Set down exactly the lines of the listing below, please, beginning with the first and ending with the line that holds "From −77.3 kJ/mol".

-----

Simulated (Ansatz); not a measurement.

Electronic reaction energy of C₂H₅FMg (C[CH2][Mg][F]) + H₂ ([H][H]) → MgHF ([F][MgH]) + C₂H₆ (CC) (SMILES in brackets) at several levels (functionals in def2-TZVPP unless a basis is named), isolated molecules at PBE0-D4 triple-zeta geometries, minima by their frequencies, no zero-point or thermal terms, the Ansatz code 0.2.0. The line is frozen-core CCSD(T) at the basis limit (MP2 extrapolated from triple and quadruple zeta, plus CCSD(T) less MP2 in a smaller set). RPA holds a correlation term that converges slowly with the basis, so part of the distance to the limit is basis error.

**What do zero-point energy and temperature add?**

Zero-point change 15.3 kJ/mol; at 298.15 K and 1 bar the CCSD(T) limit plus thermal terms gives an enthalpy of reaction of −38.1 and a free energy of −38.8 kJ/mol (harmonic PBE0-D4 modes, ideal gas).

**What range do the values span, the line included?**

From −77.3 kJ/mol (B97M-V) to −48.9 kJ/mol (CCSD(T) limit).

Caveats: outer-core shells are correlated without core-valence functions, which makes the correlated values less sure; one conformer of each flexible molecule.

-----

§ **Answer area**
Simulated (Ansatz); not a measurement.

Electronic reaction energy of C₂H₅FMg (C[CH2][Mg][F]) + H₂ ([H][H]) → MgHF ([F][MgH]) + C₂H₆ (CC) (SMILES in brackets) at several levels (functionals in def2-TZVPP unless a basis is named), isolated molecules at PBE0-D4 triple-zeta geometries, minima by their frequencies, no zero-point or thermal terms, the Ansatz code 0.2.0. The line is frozen-core CCSD(T) at the basis limit (MP2 extrapolated from triple and quadruple zeta, plus CCSD(T) less MP2 in a smaller set). RPA holds a correlation term that converges slowly with the basis, so part of the distance to the limit is basis error.

**What do zero-point energy and temperature add?**

Zero-point change 15.3 kJ/mol; at 298.15 K and 1 bar the CCSD(T) limit plus thermal terms gives an enthalpy of reaction of −38.1 and a free energy of −38.8 kJ/mol (harmonic PBE0-D4 modes, ideal gas).

**What range do the values span, the line included?**

From −77.3 kJ/mol (B97M-V) to −48.9 kJ/mol (CCSD(T) limit).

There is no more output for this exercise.